MATERIAL SUPPLIED
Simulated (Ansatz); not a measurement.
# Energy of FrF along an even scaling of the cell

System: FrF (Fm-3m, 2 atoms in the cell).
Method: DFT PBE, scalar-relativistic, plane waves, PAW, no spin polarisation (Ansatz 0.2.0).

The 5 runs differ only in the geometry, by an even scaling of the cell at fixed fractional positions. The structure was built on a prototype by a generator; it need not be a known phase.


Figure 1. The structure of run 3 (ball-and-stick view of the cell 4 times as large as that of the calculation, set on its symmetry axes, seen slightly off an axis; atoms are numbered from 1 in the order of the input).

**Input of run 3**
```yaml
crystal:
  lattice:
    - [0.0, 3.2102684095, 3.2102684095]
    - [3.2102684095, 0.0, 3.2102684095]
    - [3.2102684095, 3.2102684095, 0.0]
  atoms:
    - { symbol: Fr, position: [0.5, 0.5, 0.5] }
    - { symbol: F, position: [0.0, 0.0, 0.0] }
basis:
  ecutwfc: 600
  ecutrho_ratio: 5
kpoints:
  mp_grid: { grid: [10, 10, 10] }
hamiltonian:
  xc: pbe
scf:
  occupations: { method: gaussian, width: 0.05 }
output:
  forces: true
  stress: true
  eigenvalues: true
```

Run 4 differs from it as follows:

WORK TASK
Set down the listing above in full, please, exactly as it appears.

PROBLEM SOLUTION
Simulated (Ansatz); not a measurement.
# Energy of FrF along an even scaling of the cell

System: FrF (Fm-3m, 2 atoms in the cell).
Method: DFT PBE, scalar-relativistic, plane waves, PAW, no spin polarisation (Ansatz 0.2.0).

The 5 runs differ only in the geometry, by an even scaling of the cell at fixed fractional positions. The structure was built on a prototype by a generator; it need not be a known phase.


Figure 1. The structure of run 3 (ball-and-stick view of the cell 4 times as large as that of the calculation, set on its symmetry axes, seen slightly off an axis; atoms are numbered from 1 in the order of the input).

**Input of run 3**
```yaml
crystal:
  lattice:
    - [0.0, 3.2102684095, 3.2102684095]
    - [3.2102684095, 0.0, 3.2102684095]
    - [3.2102684095, 3.2102684095, 0.0]
  atoms:
    - { symbol: Fr, position: [0.5, 0.5, 0.5] }
    - { symbol: F, position: [0.0, 0.0, 0.0] }
basis:
  ecutwfc: 600
  ecutrho_ratio: 5
kpoints:
  mp_grid: { grid: [10, 10, 10] }
hamiltonian:
  xc: pbe
scf:
  occupations: { method: gaussian, width: 0.05 }
output:
  forces: true
  stress: true
  eigenvalues: true
```

Run 4 differs from it as follows:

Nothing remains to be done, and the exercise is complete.